### ACTIVITY
Type again, exactly, the lines below from the start through the line that includes "Main program and".

### EXTRACTED ENTRIES
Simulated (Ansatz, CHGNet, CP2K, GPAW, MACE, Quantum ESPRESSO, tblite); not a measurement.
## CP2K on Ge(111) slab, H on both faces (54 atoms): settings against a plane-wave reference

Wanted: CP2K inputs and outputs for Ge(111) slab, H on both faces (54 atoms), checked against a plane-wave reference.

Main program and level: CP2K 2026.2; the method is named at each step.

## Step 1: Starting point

### TASK RESPONSE
Simulated (Ansatz, CHGNet, CP2K, GPAW, MACE, Quantum ESPRESSO, tblite); not a measurement.
## CP2K on Ge(111) slab, H on both faces (54 atoms): settings against a plane-wave reference

Wanted: CP2K inputs and outputs for Ge(111) slab, H on both faces (54 atoms), checked against a plane-wave reference.

Main program and level: CP2K 2026.2; the method is named at each step.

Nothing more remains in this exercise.